## Supplied records
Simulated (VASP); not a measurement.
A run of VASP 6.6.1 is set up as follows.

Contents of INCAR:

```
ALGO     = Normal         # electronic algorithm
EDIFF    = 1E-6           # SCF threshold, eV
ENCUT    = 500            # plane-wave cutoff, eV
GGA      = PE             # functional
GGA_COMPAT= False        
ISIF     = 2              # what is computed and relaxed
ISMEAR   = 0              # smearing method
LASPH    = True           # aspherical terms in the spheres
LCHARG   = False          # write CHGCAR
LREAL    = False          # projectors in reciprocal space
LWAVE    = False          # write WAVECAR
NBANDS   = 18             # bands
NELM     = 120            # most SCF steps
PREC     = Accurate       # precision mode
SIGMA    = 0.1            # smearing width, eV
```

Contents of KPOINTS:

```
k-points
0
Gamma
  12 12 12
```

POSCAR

## Assignment
Please retype the data above exactly, including every line.

## Task result
Simulated (VASP); not a measurement.
A run of VASP 6.6.1 is set up as follows.

Contents of INCAR:

```
ALGO     = Normal         # electronic algorithm
EDIFF    = 1E-6           # SCF threshold, eV
ENCUT    = 500            # plane-wave cutoff, eV
GGA      = PE             # functional
GGA_COMPAT= False        
ISIF     = 2              # what is computed and relaxed
ISMEAR   = 0              # smearing method
LASPH    = True           # aspherical terms in the spheres
LCHARG   = False          # write CHGCAR
LREAL    = False          # projectors in reciprocal space
LWAVE    = False          # write WAVECAR
NBANDS   = 18             # bands
NELM     = 120            # most SCF steps
PREC     = Accurate       # precision mode
SIGMA    = 0.1            # smearing width, eV
```

Contents of KPOINTS:

```
k-points
0
Gamma
  12 12 12
```

POSCAR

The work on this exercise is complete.